__ACTIVITY__
All lines from the opening of the entries below through the line containing "apart | J (Hz) |" must be output exactly as they appear, with no other lines.

__STORED DATA__
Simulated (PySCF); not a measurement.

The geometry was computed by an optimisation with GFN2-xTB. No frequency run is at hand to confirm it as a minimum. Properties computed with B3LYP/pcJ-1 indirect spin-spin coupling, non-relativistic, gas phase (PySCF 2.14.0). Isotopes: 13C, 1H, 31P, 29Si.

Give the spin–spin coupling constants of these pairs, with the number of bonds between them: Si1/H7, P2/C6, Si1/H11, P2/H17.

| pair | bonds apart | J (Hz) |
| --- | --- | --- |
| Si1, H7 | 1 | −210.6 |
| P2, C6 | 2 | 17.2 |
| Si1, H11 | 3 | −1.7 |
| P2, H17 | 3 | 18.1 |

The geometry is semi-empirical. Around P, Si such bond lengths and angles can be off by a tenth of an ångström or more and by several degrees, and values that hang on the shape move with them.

__WRITTEN RESPONSE__
Simulated (PySCF); not a measurement.

The geometry was computed by an optimisation with GFN2-xTB. No frequency run is at hand to confirm it as a minimum. Properties computed with B3LYP/pcJ-1 indirect spin-spin coupling, non-relativistic, gas phase (PySCF 2.14.0). Isotopes: 13C, 1H, 31P, 29Si.

Give the spin–spin coupling constants of these pairs, with the number of bonds between them: Si1/H7, P2/C6, Si1/H11, P2/H17.

| pair | bonds apart | J (Hz) |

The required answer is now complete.